Work item:
Could you give the entries again, exactly as written?

Provided records:
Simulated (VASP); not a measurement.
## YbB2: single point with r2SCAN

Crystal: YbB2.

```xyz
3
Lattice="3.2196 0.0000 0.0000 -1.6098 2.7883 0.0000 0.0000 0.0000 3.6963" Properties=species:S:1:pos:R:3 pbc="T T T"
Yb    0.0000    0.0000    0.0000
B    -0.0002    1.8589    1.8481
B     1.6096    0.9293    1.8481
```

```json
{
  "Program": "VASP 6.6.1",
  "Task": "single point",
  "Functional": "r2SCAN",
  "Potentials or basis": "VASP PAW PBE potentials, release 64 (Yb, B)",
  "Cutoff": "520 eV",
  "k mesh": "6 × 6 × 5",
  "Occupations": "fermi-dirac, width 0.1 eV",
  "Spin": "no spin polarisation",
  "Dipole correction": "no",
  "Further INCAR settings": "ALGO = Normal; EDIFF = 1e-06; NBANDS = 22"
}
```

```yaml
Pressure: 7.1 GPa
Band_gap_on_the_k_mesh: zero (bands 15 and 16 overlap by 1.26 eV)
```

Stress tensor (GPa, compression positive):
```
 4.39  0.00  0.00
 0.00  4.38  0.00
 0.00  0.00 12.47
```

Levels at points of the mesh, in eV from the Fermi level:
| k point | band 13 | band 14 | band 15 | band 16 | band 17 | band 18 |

Exercise solution:
Simulated (VASP); not a measurement.
## YbB2: single point with r2SCAN

Crystal: YbB2.

```xyz
3
Lattice="3.2196 0.0000 0.0000 -1.6098 2.7883 0.0000 0.0000 0.0000 3.6963" Properties=species:S:1:pos:R:3 pbc="T T T"
Yb    0.0000    0.0000    0.0000
B    -0.0002    1.8589    1.8481
B     1.6096    0.9293    1.8481
```

```json
{
  "Program": "VASP 6.6.1",
  "Task": "single point",
  "Functional": "r2SCAN",
  "Potentials or basis": "VASP PAW PBE potentials, release 64 (Yb, B)",
  "Cutoff": "520 eV",
  "k mesh": "6 × 6 × 5",
  "Occupations": "fermi-dirac, width 0.1 eV",
  "Spin": "no spin polarisation",
  "Dipole correction": "no",
  "Further INCAR settings": "ALGO = Normal; EDIFF = 1e-06; NBANDS = 22"
}
```

```yaml
Pressure: 7.1 GPa
Band_gap_on_the_k_mesh: zero (bands 15 and 16 overlap by 1.26 eV)
```

Stress tensor (GPa, compression positive):
```
 4.39  0.00  0.00
 0.00  4.38  0.00
 0.00  0.00 12.47
```

Levels at points of the mesh, in eV from the Fermi level:
| k point | band 13 | band 14 | band 15 | band 16 | band 17 | band 18 |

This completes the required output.